* _Action item_
Write out the data below exactly, from its first line to the line containing "Cutoff 420 eV;", that line included.

* _Stored data_
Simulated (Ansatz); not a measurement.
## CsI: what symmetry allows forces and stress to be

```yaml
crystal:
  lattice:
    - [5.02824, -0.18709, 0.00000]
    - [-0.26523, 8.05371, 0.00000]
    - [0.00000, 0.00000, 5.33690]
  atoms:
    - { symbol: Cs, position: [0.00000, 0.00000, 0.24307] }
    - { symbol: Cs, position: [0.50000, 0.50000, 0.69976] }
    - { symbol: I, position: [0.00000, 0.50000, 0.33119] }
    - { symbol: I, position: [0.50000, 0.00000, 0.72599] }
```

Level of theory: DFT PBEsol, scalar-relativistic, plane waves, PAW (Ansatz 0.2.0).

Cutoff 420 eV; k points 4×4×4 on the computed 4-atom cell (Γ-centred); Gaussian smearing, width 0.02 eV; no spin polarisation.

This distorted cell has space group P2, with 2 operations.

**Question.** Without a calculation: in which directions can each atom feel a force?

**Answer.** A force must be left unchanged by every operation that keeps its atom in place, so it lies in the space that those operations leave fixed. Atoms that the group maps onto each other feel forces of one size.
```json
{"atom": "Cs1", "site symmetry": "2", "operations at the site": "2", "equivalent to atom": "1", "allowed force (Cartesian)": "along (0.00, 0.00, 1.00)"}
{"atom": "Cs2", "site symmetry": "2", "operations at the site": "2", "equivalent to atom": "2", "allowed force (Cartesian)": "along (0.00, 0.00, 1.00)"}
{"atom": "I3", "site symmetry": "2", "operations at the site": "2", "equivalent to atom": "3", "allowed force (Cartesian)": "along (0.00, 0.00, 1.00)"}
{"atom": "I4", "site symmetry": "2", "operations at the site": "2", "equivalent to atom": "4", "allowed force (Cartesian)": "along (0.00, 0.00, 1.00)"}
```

* _Answer area_
Simulated (Ansatz); not a measurement.
## CsI: what symmetry allows forces and stress to be

```yaml
crystal:
  lattice:
    - [5.02824, -0.18709, 0.00000]
    - [-0.26523, 8.05371, 0.00000]
    - [0.00000, 0.00000, 5.33690]
  atoms:
    - { symbol: Cs, position: [0.00000, 0.00000, 0.24307] }
    - { symbol: Cs, position: [0.50000, 0.50000, 0.69976] }
    - { symbol: I, position: [0.00000, 0.50000, 0.33119] }
    - { symbol: I, position: [0.50000, 0.00000, 0.72599] }
```

Level of theory: DFT PBEsol, scalar-relativistic, plane waves, PAW (Ansatz 0.2.0).

Cutoff 420 eV; k points 4×4×4 on the computed 4-atom cell (Γ-centred); Gaussian smearing, width 0.02 eV; no spin polarisation.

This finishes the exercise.